Source material:
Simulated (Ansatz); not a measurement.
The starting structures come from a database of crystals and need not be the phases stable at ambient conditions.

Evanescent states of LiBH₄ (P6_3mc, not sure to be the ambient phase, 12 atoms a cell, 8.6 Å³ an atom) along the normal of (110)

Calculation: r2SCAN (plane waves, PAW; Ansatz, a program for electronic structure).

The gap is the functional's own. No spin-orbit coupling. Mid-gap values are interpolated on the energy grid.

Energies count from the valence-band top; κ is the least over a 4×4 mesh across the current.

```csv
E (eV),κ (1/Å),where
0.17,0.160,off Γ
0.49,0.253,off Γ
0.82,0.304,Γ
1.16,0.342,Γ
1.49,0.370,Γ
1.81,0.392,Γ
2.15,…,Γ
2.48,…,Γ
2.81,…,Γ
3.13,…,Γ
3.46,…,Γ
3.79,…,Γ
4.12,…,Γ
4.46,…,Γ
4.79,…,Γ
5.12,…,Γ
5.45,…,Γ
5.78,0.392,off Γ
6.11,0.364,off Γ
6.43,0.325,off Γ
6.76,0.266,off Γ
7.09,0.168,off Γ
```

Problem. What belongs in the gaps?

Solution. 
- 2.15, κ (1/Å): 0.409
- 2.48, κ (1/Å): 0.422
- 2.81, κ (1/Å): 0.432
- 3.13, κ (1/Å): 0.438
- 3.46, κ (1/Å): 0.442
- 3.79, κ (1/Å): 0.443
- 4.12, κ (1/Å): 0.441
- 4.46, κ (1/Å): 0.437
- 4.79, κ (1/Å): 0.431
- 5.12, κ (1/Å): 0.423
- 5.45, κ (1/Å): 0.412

Task item: Only the lines from the first line of the records through the one containing "Calculation: r2SCAN (plane" should be reproduced, exactly, with both of them included.

Written reply:
Simulated (Ansatz); not a measurement.
The starting structures come from a database of crystals and need not be the phases stable at ambient conditions.

Evanescent states of LiBH₄ (P6_3mc, not sure to be the ambient phase, 12 atoms a cell, 8.6 Å³ an atom) along the normal of (110)

Calculation: r2SCAN (plane waves, PAW; Ansatz, a program for electronic structure).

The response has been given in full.